_WORK REQUEST_
Each line from the start of the records through the line containing "(3) C=Cc1cn([SiH](C)C)nn1" is to be transcribed exactly, and no other line is to be included.

_DATASET EXCERPTS_
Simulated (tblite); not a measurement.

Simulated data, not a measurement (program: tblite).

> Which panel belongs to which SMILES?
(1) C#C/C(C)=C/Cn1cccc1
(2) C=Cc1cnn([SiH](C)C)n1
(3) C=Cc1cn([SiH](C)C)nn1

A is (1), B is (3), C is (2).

_RESULT_
Simulated (tblite); not a measurement.

Simulated data, not a measurement (program: tblite).

> Which panel belongs to which SMILES?
(1) C#C/C(C)=C/Cn1cccc1
(2) C=Cc1cnn([SiH](C)C)n1
(3) C=Cc1cn([SiH](C)C)nn1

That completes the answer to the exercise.